Assignment:
Each entry below is to be duplicated verbatim.

※ ※ ※

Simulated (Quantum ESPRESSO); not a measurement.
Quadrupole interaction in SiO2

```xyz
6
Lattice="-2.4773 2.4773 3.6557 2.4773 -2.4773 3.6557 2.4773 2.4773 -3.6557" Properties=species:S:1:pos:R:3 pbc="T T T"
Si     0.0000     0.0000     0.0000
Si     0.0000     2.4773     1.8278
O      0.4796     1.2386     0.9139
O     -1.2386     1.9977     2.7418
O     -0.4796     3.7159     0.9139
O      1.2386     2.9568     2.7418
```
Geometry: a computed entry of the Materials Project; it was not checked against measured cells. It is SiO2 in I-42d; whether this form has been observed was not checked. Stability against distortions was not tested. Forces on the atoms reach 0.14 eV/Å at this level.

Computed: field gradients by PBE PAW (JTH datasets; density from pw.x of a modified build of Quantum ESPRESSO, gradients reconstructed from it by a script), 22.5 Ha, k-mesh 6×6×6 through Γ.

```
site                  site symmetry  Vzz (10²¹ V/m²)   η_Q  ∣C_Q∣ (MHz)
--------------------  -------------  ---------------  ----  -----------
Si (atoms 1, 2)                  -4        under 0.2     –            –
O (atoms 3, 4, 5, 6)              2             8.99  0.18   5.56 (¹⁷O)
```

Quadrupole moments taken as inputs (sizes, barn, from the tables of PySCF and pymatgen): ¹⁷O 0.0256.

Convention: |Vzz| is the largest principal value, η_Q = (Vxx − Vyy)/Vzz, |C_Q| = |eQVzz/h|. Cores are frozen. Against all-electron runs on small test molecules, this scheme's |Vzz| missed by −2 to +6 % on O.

※ ※ ※

Answer section:
Simulated (Quantum ESPRESSO); not a measurement.
Quadrupole interaction in SiO2

```xyz
6
Lattice="-2.4773 2.4773 3.6557 2.4773 -2.4773 3.6557 2.4773 2.4773 -3.6557" Properties=species:S:1:pos:R:3 pbc="T T T"
Si     0.0000     0.0000     0.0000
Si     0.0000     2.4773     1.8278
O      0.4796     1.2386     0.9139
O     -1.2386     1.9977     2.7418
O     -0.4796     3.7159     0.9139
O      1.2386     2.9568     2.7418
```
Geometry: a computed entry of the Materials Project; it was not checked against measured cells. It is SiO2 in I-42d; whether this form has been observed was not checked. Stability against distortions was not tested. Forces on the atoms reach 0.14 eV/Å at this level.

Computed: field gradients by PBE PAW (JTH datasets; density from pw.x of a modified build of Quantum ESPRESSO, gradients reconstructed from it by a script), 22.5 Ha, k-mesh 6×6×6 through Γ.

```
site                  site symmetry  Vzz (10²¹ V/m²)   η_Q  ∣C_Q∣ (MHz)
--------------------  -------------  ---------------  ----  -----------
Si (atoms 1, 2)                  -4        under 0.2     –            –
O (atoms 3, 4, 5, 6)              2             8.99  0.18   5.56 (¹⁷O)
```

Quadrupole moments taken as inputs (sizes, barn, from the tables of PySCF and pymatgen): ¹⁷O 0.0256.

Convention: |Vzz| is the largest principal value, η_Q = (Vxx − Vyy)/Vzz, |C_Q| = |eQVzz/h|. Cores are frozen. Against all-electron runs on small test molecules, this scheme's |Vzz| missed by −2 to +6 % on O.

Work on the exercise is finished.